Data section:
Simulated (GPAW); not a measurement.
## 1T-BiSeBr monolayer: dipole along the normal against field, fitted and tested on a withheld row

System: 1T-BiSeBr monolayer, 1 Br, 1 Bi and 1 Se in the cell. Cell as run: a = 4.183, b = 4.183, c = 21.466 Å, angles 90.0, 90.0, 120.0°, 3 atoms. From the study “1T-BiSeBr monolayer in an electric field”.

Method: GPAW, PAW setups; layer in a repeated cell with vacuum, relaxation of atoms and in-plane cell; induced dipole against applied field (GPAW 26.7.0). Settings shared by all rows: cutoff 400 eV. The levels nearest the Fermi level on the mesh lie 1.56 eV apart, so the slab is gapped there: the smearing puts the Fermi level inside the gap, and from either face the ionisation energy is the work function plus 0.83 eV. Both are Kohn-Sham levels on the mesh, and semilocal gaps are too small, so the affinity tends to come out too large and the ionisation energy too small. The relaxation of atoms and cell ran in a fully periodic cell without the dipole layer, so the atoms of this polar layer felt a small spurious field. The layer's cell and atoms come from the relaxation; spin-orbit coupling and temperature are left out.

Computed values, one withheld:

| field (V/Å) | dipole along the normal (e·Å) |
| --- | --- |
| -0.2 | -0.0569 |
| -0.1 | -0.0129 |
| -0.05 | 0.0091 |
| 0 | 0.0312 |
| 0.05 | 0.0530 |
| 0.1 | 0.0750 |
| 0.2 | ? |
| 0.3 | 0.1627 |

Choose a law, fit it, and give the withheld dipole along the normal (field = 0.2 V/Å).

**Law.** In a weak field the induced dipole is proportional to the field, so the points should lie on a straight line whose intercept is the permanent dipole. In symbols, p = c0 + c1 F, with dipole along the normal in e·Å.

Required action: Each line of the data must be copied exactly as it appears.

Answer area:
Simulated (GPAW); not a measurement.
## 1T-BiSeBr monolayer: dipole along the normal against field, fitted and tested on a withheld row

System: 1T-BiSeBr monolayer, 1 Br, 1 Bi and 1 Se in the cell. Cell as run: a = 4.183, b = 4.183, c = 21.466 Å, angles 90.0, 90.0, 120.0°, 3 atoms. From the study “1T-BiSeBr monolayer in an electric field”.

Method: GPAW, PAW setups; layer in a repeated cell with vacuum, relaxation of atoms and in-plane cell; induced dipole against applied field (GPAW 26.7.0). Settings shared by all rows: cutoff 400 eV. The levels nearest the Fermi level on the mesh lie 1.56 eV apart, so the slab is gapped there: the smearing puts the Fermi level inside the gap, and from either face the ionisation energy is the work function plus 0.83 eV. Both are Kohn-Sham levels on the mesh, and semilocal gaps are too small, so the affinity tends to come out too large and the ionisation energy too small. The relaxation of atoms and cell ran in a fully periodic cell without the dipole layer, so the atoms of this polar layer felt a small spurious field. The layer's cell and atoms come from the relaxation; spin-orbit coupling and temperature are left out.

Computed values, one withheld:

| field (V/Å) | dipole along the normal (e·Å) |
| --- | --- |
| -0.2 | -0.0569 |
| -0.1 | -0.0129 |
| -0.05 | 0.0091 |
| 0 | 0.0312 |
| 0.05 | 0.0530 |
| 0.1 | 0.0750 |
| 0.2 | ? |
| 0.3 | 0.1627 |

Choose a law, fit it, and give the withheld dipole along the normal (field = 0.2 V/Å).

**Law.** In a weak field the induced dipole is proportional to the field, so the points should lie on a straight line whose intercept is the permanent dipole. In symbols, p = c0 + c1 F, with dipole along the normal in e·Å.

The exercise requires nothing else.